_WORK REQUEST_.
Could you set down exactly the lines in the records below between the line holding "# Pressure series in MoSe2" and the line holding "Result: C, pressure", inclusive?

_DATA SUPPLIED_.
= = = = =

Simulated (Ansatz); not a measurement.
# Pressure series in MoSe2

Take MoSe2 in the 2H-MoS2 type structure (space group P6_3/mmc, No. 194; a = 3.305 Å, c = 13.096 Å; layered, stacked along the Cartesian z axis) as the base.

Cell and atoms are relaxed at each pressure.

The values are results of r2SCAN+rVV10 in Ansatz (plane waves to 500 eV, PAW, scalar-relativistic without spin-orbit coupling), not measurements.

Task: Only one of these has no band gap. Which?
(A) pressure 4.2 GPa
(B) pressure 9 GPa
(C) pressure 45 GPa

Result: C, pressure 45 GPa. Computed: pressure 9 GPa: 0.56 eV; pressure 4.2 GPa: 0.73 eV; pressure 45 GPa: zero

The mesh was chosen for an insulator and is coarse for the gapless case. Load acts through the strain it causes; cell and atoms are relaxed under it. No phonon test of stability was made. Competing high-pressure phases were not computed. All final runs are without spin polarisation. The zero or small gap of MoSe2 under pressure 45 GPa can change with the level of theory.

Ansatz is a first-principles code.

= = = = =

_RESPONSE_.
# Pressure series in MoSe2

Take MoSe2 in the 2H-MoS2 type structure (space group P6_3/mmc, No. 194; a = 3.305 Å, c = 13.096 Å; layered, stacked along the Cartesian z axis) as the base.

Cell and atoms are relaxed at each pressure.

The values are results of r2SCAN+rVV10 in Ansatz (plane waves to 500 eV, PAW, scalar-relativistic without spin-orbit coupling), not measurements.

Task: Only one of these has no band gap. Which?
(A) pressure 4.2 GPa
(B) pressure 9 GPa
(C) pressure 45 GPa

Result: C, pressure 45 GPa. Computed: pressure 9 GPa: 0.56 eV; pressure 4.2 GPa: 0.73 eV; pressure 45 GPa: zero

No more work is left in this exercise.